● **Brief**
Repeat exactly what appears from the opening line of the listing to the line with "4.06e7 | 2.68 |", inclusive.

___ Material provided ___

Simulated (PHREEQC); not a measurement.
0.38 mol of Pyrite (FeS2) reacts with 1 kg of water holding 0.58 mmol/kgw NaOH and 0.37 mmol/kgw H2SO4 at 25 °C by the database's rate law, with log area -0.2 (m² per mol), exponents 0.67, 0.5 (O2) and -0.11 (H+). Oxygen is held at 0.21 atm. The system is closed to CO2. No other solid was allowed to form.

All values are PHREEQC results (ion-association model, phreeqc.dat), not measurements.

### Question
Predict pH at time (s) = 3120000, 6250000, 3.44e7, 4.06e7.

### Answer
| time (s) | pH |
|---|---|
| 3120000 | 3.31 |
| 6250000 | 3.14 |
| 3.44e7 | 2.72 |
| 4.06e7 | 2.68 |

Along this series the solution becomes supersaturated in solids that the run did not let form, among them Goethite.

___

● **Worked solution**
Simulated (PHREEQC); not a measurement.
0.38 mol of Pyrite (FeS2) reacts with 1 kg of water holding 0.58 mmol/kgw NaOH and 0.37 mmol/kgw H2SO4 at 25 °C by the database's rate law, with log area -0.2 (m² per mol), exponents 0.67, 0.5 (O2) and -0.11 (H+). Oxygen is held at 0.21 atm. The system is closed to CO2. No other solid was allowed to form.

All values are PHREEQC results (ion-association model, phreeqc.dat), not measurements.

### Question
Predict pH at time (s) = 3120000, 6250000, 3.44e7, 4.06e7.

### Answer
| time (s) | pH |
|---|---|
| 3120000 | 3.31 |
| 6250000 | 3.14 |
| 3.44e7 | 2.72 |
| 4.06e7 | 2.68 |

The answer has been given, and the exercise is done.